_Work request_
Exactly reproduce each line of the listing that follows.

Recorded information Start Marker

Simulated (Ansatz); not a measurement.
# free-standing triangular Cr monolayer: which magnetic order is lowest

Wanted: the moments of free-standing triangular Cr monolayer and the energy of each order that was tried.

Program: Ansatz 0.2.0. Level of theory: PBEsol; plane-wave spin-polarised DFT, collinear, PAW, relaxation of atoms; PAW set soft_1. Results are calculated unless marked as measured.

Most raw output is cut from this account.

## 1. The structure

Recorded information End Marker

_Solution_
Simulated (Ansatz); not a measurement.
# free-standing triangular Cr monolayer: which magnetic order is lowest

Wanted: the moments of free-standing triangular Cr monolayer and the energy of each order that was tried.

Program: Ansatz 0.2.0. Level of theory: PBEsol; plane-wave spin-polarised DFT, collinear, PAW, relaxation of atoms; PAW set soft_1. Results are calculated unless marked as measured.

Most raw output is cut from this account.

## 1. The structure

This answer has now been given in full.